-------------------------

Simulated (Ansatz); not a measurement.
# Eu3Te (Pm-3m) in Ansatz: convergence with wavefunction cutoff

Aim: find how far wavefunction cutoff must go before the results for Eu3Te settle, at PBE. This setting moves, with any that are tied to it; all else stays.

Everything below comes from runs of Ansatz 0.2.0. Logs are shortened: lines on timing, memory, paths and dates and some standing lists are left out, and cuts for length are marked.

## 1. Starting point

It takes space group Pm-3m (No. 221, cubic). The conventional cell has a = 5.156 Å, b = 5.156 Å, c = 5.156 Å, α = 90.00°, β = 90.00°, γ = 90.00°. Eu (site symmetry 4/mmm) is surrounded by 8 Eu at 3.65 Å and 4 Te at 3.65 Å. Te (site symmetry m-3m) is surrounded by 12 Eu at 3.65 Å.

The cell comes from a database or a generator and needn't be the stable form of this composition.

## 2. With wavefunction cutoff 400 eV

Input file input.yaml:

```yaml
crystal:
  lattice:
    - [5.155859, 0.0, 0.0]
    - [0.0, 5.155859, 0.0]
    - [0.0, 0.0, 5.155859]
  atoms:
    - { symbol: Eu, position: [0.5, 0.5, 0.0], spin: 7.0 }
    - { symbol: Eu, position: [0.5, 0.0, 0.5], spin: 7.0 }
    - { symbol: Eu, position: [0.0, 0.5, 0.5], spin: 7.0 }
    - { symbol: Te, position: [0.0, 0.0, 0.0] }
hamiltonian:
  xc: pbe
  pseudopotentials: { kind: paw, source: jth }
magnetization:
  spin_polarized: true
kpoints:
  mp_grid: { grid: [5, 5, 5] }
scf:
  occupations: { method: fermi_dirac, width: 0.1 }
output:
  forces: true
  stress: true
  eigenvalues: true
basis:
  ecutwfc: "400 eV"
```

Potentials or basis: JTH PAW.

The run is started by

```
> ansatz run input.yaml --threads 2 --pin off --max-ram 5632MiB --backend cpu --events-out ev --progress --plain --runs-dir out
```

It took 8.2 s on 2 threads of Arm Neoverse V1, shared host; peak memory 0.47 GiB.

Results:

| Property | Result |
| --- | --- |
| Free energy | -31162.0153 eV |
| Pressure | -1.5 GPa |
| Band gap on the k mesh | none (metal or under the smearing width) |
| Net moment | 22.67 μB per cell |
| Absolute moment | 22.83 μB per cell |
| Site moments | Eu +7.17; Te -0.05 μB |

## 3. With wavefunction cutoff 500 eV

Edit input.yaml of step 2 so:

-------------------------

Output the records above exactly, from their first line through the line that contains "It takes space", and add nothing.

Simulated (Ansatz); not a measurement.
# Eu3Te (Pm-3m) in Ansatz: convergence with wavefunction cutoff

Aim: find how far wavefunction cutoff must go before the results for Eu3Te settle, at PBE. This setting moves, with any that are tied to it; all else stays.

Everything below comes from runs of Ansatz 0.2.0. Logs are shortened: lines on timing, memory, paths and dates and some standing lists are left out, and cuts for length are marked.

## 1. Starting point

It takes space group Pm-3m (No. 221, cubic). The conventional cell has a = 5.156 Å, b = 5.156 Å, c = 5.156 Å, α = 90.00°, β = 90.00°, γ = 90.00°. Eu (site symmetry 4/mmm) is surrounded by 8 Eu at 3.65 Å and 4 Te at 3.65 Å. Te (site symmetry m-3m) is surrounded by 12 Eu at 3.65 Å.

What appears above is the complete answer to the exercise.